# # #

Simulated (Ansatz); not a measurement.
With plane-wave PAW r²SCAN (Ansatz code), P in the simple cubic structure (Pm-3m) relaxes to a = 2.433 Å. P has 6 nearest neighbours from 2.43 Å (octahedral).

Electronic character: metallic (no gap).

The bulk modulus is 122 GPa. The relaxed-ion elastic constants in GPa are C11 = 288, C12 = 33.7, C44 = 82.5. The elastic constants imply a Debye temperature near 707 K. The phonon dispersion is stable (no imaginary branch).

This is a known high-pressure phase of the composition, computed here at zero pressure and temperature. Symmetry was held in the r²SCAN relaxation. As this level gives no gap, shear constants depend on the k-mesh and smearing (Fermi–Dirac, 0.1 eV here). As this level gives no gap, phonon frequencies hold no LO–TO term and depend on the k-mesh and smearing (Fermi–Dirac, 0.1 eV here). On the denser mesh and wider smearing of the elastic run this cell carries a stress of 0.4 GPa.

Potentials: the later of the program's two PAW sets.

# # #

# ASSIGNMENT:
Nothing but the lines from the first line of the data through the line with "This is a known" should be returned, exactly as they appear, both ends included.

# EXERCISE RESULT:
Simulated (Ansatz); not a measurement.
With plane-wave PAW r²SCAN (Ansatz code), P in the simple cubic structure (Pm-3m) relaxes to a = 2.433 Å. P has 6 nearest neighbours from 2.43 Å (octahedral).

Electronic character: metallic (no gap).

The bulk modulus is 122 GPa. The relaxed-ion elastic constants in GPa are C11 = 288, C12 = 33.7, C44 = 82.5. The elastic constants imply a Debye temperature near 707 K. The phonon dispersion is stable (no imaginary branch).

This is a known high-pressure phase of the composition, computed here at zero pressure and temperature. Symmetry was held in the r²SCAN relaxation. As this level gives no gap, shear constants depend on the k-mesh and smearing (Fermi–Dirac, 0.1 eV here). As this level gives no gap, phonon frequencies hold no LO–TO term and depend on the k-mesh and smearing (Fermi–Dirac, 0.1 eV here). On the denser mesh and wider smearing of the elastic run this cell carries a stress of 0.4 GPa.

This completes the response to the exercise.